Action item: Would you give all of the records again, exactly as they read?

Entries shown:
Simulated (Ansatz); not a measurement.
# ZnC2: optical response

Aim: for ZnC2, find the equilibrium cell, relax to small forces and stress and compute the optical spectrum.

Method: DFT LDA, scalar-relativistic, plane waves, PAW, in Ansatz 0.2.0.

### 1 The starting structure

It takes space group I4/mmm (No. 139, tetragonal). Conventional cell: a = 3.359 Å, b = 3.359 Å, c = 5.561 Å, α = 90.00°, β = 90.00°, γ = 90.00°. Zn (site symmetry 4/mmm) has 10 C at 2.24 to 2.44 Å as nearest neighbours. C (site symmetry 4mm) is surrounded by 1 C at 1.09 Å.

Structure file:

Written response:
Simulated (Ansatz); not a measurement.
# ZnC2: optical response

Aim: for ZnC2, find the equilibrium cell, relax to small forces and stress and compute the optical spectrum.

Method: DFT LDA, scalar-relativistic, plane waves, PAW, in Ansatz 0.2.0.

### 1 The starting structure

It takes space group I4/mmm (No. 139, tetragonal). Conventional cell: a = 3.359 Å, b = 3.359 Å, c = 5.561 Å, α = 90.00°, β = 90.00°, γ = 90.00°. Zn (site symmetry 4/mmm) has 10 C at 2.24 to 2.44 Å as nearest neighbours. C (site symmetry 4mm) is surrounded by 1 C at 1.09 Å.

Structure file:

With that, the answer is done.